● TASK ITEM:
Print the listing below in its entirety, character for character.

________

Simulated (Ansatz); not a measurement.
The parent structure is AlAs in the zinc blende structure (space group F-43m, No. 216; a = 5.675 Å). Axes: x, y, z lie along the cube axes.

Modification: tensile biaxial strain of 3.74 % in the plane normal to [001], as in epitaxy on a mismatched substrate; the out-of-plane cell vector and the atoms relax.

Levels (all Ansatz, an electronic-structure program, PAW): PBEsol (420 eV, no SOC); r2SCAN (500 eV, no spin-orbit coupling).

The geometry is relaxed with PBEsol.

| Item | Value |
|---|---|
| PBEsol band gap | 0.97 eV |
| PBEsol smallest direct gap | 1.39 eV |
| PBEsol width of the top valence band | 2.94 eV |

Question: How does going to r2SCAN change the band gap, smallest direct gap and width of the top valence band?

________

● SOLUTION:
Simulated (Ansatz); not a measurement.
The parent structure is AlAs in the zinc blende structure (space group F-43m, No. 216; a = 5.675 Å). Axes: x, y, z lie along the cube axes.

Modification: tensile biaxial strain of 3.74 % in the plane normal to [001], as in epitaxy on a mismatched substrate; the out-of-plane cell vector and the atoms relax.

Levels (all Ansatz, an electronic-structure program, PAW): PBEsol (420 eV, no SOC); r2SCAN (500 eV, no spin-orbit coupling).

The geometry is relaxed with PBEsol.

| Item | Value |
|---|---|
| PBEsol band gap | 0.97 eV |
| PBEsol smallest direct gap | 1.39 eV |
| PBEsol width of the top valence band | 2.94 eV |

Question: How does going to r2SCAN change the band gap, smallest direct gap and width of the top valence band?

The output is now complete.